§ **Work request**:
Every entry in the listing below is to be output unchanged.

++++

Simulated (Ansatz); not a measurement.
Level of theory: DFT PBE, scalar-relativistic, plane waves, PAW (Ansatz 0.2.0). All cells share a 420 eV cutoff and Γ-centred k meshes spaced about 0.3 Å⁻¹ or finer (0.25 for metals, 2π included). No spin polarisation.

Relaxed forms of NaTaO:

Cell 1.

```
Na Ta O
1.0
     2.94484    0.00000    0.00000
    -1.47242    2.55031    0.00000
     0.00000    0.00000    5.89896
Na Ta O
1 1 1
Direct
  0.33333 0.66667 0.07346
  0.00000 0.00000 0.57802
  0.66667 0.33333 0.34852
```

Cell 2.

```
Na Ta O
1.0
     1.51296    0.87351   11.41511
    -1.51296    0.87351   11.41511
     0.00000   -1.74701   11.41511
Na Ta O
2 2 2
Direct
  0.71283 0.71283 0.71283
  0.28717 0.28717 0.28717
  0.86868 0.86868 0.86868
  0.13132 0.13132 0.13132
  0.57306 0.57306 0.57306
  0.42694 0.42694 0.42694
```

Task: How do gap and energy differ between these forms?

++++

§ **Written answer**:
Simulated (Ansatz); not a measurement.
Level of theory: DFT PBE, scalar-relativistic, plane waves, PAW (Ansatz 0.2.0). All cells share a 420 eV cutoff and Γ-centred k meshes spaced about 0.3 Å⁻¹ or finer (0.25 for metals, 2π included). No spin polarisation.

Relaxed forms of NaTaO:

Cell 1.

```
Na Ta O
1.0
     2.94484    0.00000    0.00000
    -1.47242    2.55031    0.00000
     0.00000    0.00000    5.89896
Na Ta O
1 1 1
Direct
  0.33333 0.66667 0.07346
  0.00000 0.00000 0.57802
  0.66667 0.33333 0.34852
```

Cell 2.

```
Na Ta O
1.0
     1.51296    0.87351   11.41511
    -1.51296    0.87351   11.41511
     0.00000   -1.74701   11.41511
Na Ta O
2 2 2
Direct
  0.71283 0.71283 0.71283
  0.28717 0.28717 0.28717
  0.86868 0.86868 0.86868
  0.13132 0.13132 0.13132
  0.57306 0.57306 0.57306
  0.42694 0.42694 0.42694
```

Task: How do gap and energy differ between these forms?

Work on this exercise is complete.